WORK INSTRUCTION - Every line of the data must appear again in the answer, exactly as written.

[[ RECORD SET open ]]

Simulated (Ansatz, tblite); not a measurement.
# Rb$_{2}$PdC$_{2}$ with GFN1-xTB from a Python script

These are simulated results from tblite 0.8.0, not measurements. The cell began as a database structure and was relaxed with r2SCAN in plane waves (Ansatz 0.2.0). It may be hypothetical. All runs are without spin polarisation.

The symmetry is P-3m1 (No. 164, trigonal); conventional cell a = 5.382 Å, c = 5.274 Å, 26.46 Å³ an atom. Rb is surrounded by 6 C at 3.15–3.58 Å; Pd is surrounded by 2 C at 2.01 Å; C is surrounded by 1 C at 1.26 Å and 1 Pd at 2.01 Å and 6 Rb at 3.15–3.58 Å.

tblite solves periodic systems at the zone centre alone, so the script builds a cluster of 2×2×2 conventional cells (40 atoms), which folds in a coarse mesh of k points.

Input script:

[[ RECORD SET closed ]]

ANSWER BOX -
Simulated (Ansatz, tblite); not a measurement.
# Rb$_{2}$PdC$_{2}$ with GFN1-xTB from a Python script

These are simulated results from tblite 0.8.0, not measurements. The cell began as a database structure and was relaxed with r2SCAN in plane waves (Ansatz 0.2.0). It may be hypothetical. All runs are without spin polarisation.

The symmetry is P-3m1 (No. 164, trigonal); conventional cell a = 5.382 Å, c = 5.274 Å, 26.46 Å³ an atom. Rb is surrounded by 6 C at 3.15–3.58 Å; Pd is surrounded by 2 C at 2.01 Å; C is surrounded by 1 C at 1.26 Å and 1 Pd at 2.01 Å and 6 Rb at 3.15–3.58 Å.

tblite solves periodic systems at the zone centre alone, so the script builds a cluster of 2×2×2 conventional cells (40 atoms), which folds in a coarse mesh of k points.

Input script:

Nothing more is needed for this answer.